**Required action**
Set out exactly, line by line, the stretch of data below that begins at the line containing "95 | 10.7 |" and ends at the line containing "Q: Work out", with both ends kept.

[Start of section]

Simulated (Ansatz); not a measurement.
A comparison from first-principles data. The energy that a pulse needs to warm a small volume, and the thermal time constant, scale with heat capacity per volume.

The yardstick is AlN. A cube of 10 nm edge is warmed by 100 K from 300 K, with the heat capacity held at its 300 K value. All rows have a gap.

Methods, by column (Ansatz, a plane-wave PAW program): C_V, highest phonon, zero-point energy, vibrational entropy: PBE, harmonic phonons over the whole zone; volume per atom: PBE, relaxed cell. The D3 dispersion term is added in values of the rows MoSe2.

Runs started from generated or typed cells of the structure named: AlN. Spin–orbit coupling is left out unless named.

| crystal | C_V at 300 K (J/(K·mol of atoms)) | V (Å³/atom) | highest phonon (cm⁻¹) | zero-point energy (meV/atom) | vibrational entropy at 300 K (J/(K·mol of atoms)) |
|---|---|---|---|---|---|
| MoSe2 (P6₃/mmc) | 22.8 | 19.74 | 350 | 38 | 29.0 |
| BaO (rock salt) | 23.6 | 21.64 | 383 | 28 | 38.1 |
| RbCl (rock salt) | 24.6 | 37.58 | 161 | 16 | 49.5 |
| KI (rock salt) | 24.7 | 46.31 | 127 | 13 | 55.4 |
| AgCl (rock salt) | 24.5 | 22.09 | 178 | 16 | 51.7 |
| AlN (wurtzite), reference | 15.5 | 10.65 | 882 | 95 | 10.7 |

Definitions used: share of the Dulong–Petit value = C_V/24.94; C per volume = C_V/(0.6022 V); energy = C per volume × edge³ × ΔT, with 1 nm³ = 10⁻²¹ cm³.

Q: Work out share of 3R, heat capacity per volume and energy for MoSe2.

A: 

[End of section]

**Worked solution**
| AlN (wurtzite), reference | 15.5 | 10.65 | 882 | 95 | 10.7 |

Definitions used: share of the Dulong–Petit value = C_V/24.94; C per volume = C_V/(0.6022 V); energy = C per volume × edge³ × ΔT, with 1 nm³ = 10⁻²¹ cm³.

Q: Work out share of 3R, heat capacity per volume and energy for MoSe2.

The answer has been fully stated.